* **Work order**
Each line below needs to be restated word for word.

* **Information shown**
◇ ◇ ◇ ◇
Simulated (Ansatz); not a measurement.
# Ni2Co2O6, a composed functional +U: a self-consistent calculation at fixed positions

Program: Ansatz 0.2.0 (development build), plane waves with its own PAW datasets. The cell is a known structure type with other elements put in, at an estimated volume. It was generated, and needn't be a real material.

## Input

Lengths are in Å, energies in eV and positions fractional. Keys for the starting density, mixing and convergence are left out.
◇ ◇ ◇ ◇

* **Your response**
Simulated (Ansatz); not a measurement.
# Ni2Co2O6, a composed functional +U: a self-consistent calculation at fixed positions

Program: Ansatz 0.2.0 (development build), plane waves with its own PAW datasets. The cell is a known structure type with other elements put in, at an estimated volume. It was generated, and needn't be a real material.

## Input

Lengths are in Å, energies in eV and positions fractional. Keys for the starting density, mixing and convergence are left out.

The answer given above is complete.